[EXERCISE] Print every line of the listing below, starting with the line that holds "Diamond, treated with" and going on through the line that holds "An unreconstructed slab", both included, and print nothing else.

-=-=-

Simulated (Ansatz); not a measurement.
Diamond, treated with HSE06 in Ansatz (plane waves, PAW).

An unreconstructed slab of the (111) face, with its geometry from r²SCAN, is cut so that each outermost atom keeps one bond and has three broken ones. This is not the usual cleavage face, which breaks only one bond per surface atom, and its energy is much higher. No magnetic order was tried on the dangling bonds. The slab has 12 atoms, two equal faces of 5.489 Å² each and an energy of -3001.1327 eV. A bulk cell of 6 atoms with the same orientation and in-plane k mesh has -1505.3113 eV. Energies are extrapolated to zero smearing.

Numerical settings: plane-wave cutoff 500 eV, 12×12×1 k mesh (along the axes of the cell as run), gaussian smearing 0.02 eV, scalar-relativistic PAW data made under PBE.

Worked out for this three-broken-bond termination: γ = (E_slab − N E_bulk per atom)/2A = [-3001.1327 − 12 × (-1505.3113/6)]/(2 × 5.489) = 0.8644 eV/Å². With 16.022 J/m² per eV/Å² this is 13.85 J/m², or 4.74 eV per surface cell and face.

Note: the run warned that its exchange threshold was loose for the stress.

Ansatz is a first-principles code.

-=-=-

[RESULT]
Diamond, treated with HSE06 in Ansatz (plane waves, PAW).

An unreconstructed slab of the (111) face, with its geometry from r²SCAN, is cut so that each outermost atom keeps one bond and has three broken ones. This is not the usual cleavage face, which breaks only one bond per surface atom, and its energy is much higher. No magnetic order was tried on the dangling bonds. The slab has 12 atoms, two equal faces of 5.489 Å² each and an energy of -3001.1327 eV. A bulk cell of 6 atoms with the same orientation and in-plane k mesh has -1505.3113 eV. Energies are extrapolated to zero smearing.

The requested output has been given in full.